ENTRIES PROVIDED ▸
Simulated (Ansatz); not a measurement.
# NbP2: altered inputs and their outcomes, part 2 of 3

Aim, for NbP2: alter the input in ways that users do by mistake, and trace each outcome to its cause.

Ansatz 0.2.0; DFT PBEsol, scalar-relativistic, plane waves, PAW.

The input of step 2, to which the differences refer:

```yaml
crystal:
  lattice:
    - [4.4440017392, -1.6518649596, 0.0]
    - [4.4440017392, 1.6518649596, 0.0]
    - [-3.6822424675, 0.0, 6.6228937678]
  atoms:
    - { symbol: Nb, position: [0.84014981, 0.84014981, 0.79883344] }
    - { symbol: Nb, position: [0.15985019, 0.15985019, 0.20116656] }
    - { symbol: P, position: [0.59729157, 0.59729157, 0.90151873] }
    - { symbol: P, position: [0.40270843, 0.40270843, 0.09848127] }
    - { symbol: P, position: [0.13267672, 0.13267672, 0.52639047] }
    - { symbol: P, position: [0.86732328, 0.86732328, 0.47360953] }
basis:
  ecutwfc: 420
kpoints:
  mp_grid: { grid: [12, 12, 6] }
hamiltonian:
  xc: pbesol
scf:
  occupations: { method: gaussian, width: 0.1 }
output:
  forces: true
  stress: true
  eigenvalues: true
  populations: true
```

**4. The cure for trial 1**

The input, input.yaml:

REQUIREMENT ▸ Copy each line of the data above without altering a single character.

ANSWER SECTION ▸
Simulated (Ansatz); not a measurement.
# NbP2: altered inputs and their outcomes, part 2 of 3

Aim, for NbP2: alter the input in ways that users do by mistake, and trace each outcome to its cause.

Ansatz 0.2.0; DFT PBEsol, scalar-relativistic, plane waves, PAW.

The input of step 2, to which the differences refer:

```yaml
crystal:
  lattice:
    - [4.4440017392, -1.6518649596, 0.0]
    - [4.4440017392, 1.6518649596, 0.0]
    - [-3.6822424675, 0.0, 6.6228937678]
  atoms:
    - { symbol: Nb, position: [0.84014981, 0.84014981, 0.79883344] }
    - { symbol: Nb, position: [0.15985019, 0.15985019, 0.20116656] }
    - { symbol: P, position: [0.59729157, 0.59729157, 0.90151873] }
    - { symbol: P, position: [0.40270843, 0.40270843, 0.09848127] }
    - { symbol: P, position: [0.13267672, 0.13267672, 0.52639047] }
    - { symbol: P, position: [0.86732328, 0.86732328, 0.47360953] }
basis:
  ecutwfc: 420
kpoints:
  mp_grid: { grid: [12, 12, 6] }
hamiltonian:
  xc: pbesol
scf:
  occupations: { method: gaussian, width: 0.1 }
output:
  forces: true
  stress: true
  eigenvalues: true
  populations: true
```

**4. The cure for trial 1**

The input, input.yaml:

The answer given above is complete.